Start of Block

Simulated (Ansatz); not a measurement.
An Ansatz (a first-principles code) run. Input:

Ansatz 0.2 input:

End of Block

- Assigned task
Print every entry exactly as written.

- Response box
Simulated (Ansatz); not a measurement.
An Ansatz (a first-principles code) run. Input:

Ansatz 0.2 input:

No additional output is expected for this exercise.